## Extracted material
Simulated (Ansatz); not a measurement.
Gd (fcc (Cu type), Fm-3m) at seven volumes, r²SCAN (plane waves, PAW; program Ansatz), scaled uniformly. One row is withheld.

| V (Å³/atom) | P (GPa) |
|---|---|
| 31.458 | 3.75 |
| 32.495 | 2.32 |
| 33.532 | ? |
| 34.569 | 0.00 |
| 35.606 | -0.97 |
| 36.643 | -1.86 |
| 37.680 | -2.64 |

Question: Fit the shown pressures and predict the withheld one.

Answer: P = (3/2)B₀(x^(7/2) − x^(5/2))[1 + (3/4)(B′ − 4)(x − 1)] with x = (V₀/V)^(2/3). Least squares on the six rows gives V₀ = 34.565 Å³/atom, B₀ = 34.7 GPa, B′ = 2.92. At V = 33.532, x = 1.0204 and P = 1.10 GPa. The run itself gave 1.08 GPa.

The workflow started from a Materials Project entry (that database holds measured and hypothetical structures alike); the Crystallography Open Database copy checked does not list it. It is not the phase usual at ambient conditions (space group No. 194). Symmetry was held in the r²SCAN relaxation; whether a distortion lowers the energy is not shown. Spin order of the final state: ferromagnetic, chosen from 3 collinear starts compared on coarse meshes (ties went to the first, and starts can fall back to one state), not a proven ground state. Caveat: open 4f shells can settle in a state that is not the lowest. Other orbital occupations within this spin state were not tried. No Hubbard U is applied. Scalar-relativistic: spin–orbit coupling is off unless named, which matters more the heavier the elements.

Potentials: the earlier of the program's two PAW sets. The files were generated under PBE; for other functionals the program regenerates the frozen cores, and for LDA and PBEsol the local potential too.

## Assignment
The answer should consist of every record above, copied exactly.

## Answer space
Simulated (Ansatz); not a measurement.
Gd (fcc (Cu type), Fm-3m) at seven volumes, r²SCAN (plane waves, PAW; program Ansatz), scaled uniformly. One row is withheld.

| V (Å³/atom) | P (GPa) |
|---|---|
| 31.458 | 3.75 |
| 32.495 | 2.32 |
| 33.532 | ? |
| 34.569 | 0.00 |
| 35.606 | -0.97 |
| 36.643 | -1.86 |
| 37.680 | -2.64 |

Question: Fit the shown pressures and predict the withheld one.

Answer: P = (3/2)B₀(x^(7/2) − x^(5/2))[1 + (3/4)(B′ − 4)(x − 1)] with x = (V₀/V)^(2/3). Least squares on the six rows gives V₀ = 34.565 Å³/atom, B₀ = 34.7 GPa, B′ = 2.92. At V = 33.532, x = 1.0204 and P = 1.10 GPa. The run itself gave 1.08 GPa.

The workflow started from a Materials Project entry (that database holds measured and hypothetical structures alike); the Crystallography Open Database copy checked does not list it. It is not the phase usual at ambient conditions (space group No. 194). Symmetry was held in the r²SCAN relaxation; whether a distortion lowers the energy is not shown. Spin order of the final state: ferromagnetic, chosen from 3 collinear starts compared on coarse meshes (ties went to the first, and starts can fall back to one state), not a proven ground state. Caveat: open 4f shells can settle in a state that is not the lowest. Other orbital occupations within this spin state were not tried. No Hubbard U is applied. Scalar-relativistic: spin–orbit coupling is off unless named, which matters more the heavier the elements.

Potentials: the earlier of the program's two PAW sets. The files were generated under PBE; for other functionals the program regenerates the frozen cores, and for LDA and PBEsol the local potential too.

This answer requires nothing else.